'''
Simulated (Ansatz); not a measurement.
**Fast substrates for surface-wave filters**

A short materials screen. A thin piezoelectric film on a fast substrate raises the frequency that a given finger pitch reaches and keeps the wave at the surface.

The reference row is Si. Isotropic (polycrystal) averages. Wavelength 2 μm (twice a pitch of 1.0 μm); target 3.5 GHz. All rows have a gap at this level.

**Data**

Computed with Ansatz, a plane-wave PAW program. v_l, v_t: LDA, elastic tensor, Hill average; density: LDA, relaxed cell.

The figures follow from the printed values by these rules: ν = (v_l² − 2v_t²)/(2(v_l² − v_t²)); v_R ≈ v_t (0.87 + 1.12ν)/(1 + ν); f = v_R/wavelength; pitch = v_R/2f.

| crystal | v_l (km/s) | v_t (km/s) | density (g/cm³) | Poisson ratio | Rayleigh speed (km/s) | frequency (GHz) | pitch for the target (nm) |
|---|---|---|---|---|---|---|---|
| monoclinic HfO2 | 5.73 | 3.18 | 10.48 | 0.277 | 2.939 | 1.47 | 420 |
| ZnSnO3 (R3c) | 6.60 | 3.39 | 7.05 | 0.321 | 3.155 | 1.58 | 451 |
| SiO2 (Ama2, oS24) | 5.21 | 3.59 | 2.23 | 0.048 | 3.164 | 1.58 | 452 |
'''

> [Exercise]: Give back precisely the lines above that start at the line containing "The figures follow" and end at the line containing "1.58 | 451 |", inclusive. No other lines belong in the output.

> [Task response]:
The figures follow from the printed values by these rules: ν = (v_l² − 2v_t²)/(2(v_l² − v_t²)); v_R ≈ v_t (0.87 + 1.12ν)/(1 + ν); f = v_R/wavelength; pitch = v_R/2f.

| crystal | v_l (km/s) | v_t (km/s) | density (g/cm³) | Poisson ratio | Rayleigh speed (km/s) | frequency (GHz) | pitch for the target (nm) |
|---|---|---|---|---|---|---|---|
| monoclinic HfO2 | 5.73 | 3.18 | 10.48 | 0.277 | 2.939 | 1.47 | 420 |
| ZnSnO3 (R3c) | 6.60 | 3.39 | 7.05 | 0.321 | 3.155 | 1.58 | 451 |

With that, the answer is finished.